Retype the entries exactly. Include every line.

Supplied entries Block Start

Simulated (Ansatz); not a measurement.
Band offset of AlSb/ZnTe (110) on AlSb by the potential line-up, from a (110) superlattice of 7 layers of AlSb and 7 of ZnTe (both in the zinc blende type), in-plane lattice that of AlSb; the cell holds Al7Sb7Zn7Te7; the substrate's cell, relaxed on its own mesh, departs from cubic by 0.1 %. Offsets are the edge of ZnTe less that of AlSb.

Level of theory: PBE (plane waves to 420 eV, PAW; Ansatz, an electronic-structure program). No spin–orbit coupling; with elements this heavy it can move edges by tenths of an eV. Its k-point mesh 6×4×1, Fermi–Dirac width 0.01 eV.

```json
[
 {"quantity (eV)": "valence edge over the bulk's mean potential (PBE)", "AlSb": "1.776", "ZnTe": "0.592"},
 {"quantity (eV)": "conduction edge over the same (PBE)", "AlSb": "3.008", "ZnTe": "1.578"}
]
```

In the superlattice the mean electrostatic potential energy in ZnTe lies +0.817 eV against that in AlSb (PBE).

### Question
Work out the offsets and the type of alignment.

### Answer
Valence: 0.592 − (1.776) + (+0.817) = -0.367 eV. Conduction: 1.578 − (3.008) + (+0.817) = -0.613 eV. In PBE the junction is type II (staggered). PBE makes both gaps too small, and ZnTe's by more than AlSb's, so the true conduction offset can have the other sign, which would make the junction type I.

Supplied entries Block End

▶ _Written answer_
Simulated (Ansatz); not a measurement.
Band offset of AlSb/ZnTe (110) on AlSb by the potential line-up, from a (110) superlattice of 7 layers of AlSb and 7 of ZnTe (both in the zinc blende type), in-plane lattice that of AlSb; the cell holds Al7Sb7Zn7Te7; the substrate's cell, relaxed on its own mesh, departs from cubic by 0.1 %. Offsets are the edge of ZnTe less that of AlSb.

Level of theory: PBE (plane waves to 420 eV, PAW; Ansatz, an electronic-structure program). No spin–orbit coupling; with elements this heavy it can move edges by tenths of an eV. Its k-point mesh 6×4×1, Fermi–Dirac width 0.01 eV.

```json
[
 {"quantity (eV)": "valence edge over the bulk's mean potential (PBE)", "AlSb": "1.776", "ZnTe": "0.592"},
 {"quantity (eV)": "conduction edge over the same (PBE)", "AlSb": "3.008", "ZnTe": "1.578"}
]
```

In the superlattice the mean electrostatic potential energy in ZnTe lies +0.817 eV against that in AlSb (PBE).

### Question
Work out the offsets and the type of alignment.

### Answer
Valence: 0.592 − (1.776) + (+0.817) = -0.367 eV. Conduction: 1.578 − (3.008) + (+0.817) = -0.613 eV. In PBE the junction is type II (staggered). PBE makes both gaps too small, and ZnTe's by more than AlSb's, so the true conduction offset can have the other sign, which would make the junction type I.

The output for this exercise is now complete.